Assigned task:
Give back exactly the lines that run from the beginning of the entries to the line containing "- potentials: GTH PBE with UZH TZVP basis", both included, and nothing else.

________________

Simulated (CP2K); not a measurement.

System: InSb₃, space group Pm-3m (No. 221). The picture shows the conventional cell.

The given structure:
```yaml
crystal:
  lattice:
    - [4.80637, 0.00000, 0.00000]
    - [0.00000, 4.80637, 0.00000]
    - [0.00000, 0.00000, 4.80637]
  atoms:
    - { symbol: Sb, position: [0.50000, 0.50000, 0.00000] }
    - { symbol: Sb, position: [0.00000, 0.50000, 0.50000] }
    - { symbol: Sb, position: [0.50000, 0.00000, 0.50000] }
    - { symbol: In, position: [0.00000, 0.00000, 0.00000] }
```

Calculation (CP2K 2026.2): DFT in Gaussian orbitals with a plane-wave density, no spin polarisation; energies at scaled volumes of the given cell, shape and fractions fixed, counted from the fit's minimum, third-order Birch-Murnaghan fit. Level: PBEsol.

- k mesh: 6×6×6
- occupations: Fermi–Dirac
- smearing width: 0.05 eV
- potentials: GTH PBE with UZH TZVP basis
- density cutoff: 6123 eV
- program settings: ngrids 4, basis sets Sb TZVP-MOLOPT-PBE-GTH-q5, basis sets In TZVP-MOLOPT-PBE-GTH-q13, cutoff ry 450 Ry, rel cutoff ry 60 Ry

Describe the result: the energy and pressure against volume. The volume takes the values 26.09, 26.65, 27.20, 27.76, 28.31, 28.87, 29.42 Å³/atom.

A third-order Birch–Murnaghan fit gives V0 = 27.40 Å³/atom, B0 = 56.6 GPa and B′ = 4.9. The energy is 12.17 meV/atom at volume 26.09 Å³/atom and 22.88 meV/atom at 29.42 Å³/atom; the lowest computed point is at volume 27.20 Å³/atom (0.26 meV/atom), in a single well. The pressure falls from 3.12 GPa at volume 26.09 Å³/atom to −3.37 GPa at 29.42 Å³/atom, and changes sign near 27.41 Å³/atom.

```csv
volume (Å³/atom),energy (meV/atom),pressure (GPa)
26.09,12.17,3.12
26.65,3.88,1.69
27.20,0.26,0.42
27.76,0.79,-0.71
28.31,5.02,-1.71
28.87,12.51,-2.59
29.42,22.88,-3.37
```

________________

Response:
Simulated (CP2K); not a measurement.

System: InSb₃, space group Pm-3m (No. 221). The picture shows the conventional cell.

The given structure:
```yaml
crystal:
  lattice:
    - [4.80637, 0.00000, 0.00000]
    - [0.00000, 4.80637, 0.00000]
    - [0.00000, 0.00000, 4.80637]
  atoms:
    - { symbol: Sb, position: [0.50000, 0.50000, 0.00000] }
    - { symbol: Sb, position: [0.00000, 0.50000, 0.50000] }
    - { symbol: Sb, position: [0.50000, 0.00000, 0.50000] }
    - { symbol: In, position: [0.00000, 0.00000, 0.00000] }
```

Calculation (CP2K 2026.2): DFT in Gaussian orbitals with a plane-wave density, no spin polarisation; energies at scaled volumes of the given cell, shape and fractions fixed, counted from the fit's minimum, third-order Birch-Murnaghan fit. Level: PBEsol.

- k mesh: 6×6×6
- occupations: Fermi–Dirac
- smearing width: 0.05 eV
- potentials: GTH PBE with UZH TZVP basis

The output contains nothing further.